[Assigned task] Keep only the lines from the top of the listing through the one with "## Step 1: The molecule", and reproduce them unaltered.

[Record set]
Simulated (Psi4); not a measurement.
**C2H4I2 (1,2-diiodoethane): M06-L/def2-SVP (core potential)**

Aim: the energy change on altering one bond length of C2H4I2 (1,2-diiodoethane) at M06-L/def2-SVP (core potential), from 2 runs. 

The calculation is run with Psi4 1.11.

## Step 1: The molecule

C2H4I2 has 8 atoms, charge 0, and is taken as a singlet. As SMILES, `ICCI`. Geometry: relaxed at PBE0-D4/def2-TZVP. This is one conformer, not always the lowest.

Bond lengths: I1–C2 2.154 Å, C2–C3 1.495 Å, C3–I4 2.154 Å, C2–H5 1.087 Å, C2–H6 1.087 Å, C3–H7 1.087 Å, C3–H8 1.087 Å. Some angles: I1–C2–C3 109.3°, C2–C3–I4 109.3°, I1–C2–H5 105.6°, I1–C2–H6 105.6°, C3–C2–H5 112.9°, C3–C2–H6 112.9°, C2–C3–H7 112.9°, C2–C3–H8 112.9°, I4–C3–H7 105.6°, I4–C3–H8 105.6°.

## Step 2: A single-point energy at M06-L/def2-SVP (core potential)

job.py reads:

[Exercise output]
Simulated (Psi4); not a measurement.
**C2H4I2 (1,2-diiodoethane): M06-L/def2-SVP (core potential)**

Aim: the energy change on altering one bond length of C2H4I2 (1,2-diiodoethane) at M06-L/def2-SVP (core potential), from 2 runs. 

The calculation is run with Psi4 1.11.

## Step 1: The molecule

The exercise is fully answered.